■ **Work request**
Reproduce the records below exactly as they are written.

■ **Dataset content**
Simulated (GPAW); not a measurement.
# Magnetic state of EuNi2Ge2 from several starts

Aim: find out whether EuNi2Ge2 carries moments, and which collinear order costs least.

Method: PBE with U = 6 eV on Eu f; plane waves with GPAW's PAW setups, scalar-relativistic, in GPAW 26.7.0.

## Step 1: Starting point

■ **Result**
Simulated (GPAW); not a measurement.
# Magnetic state of EuNi2Ge2 from several starts

Aim: find out whether EuNi2Ge2 carries moments, and which collinear order costs least.

Method: PBE with U = 6 eV on Eu f; plane waves with GPAW's PAW setups, scalar-relativistic, in GPAW 26.7.0.

## Step 1: Starting point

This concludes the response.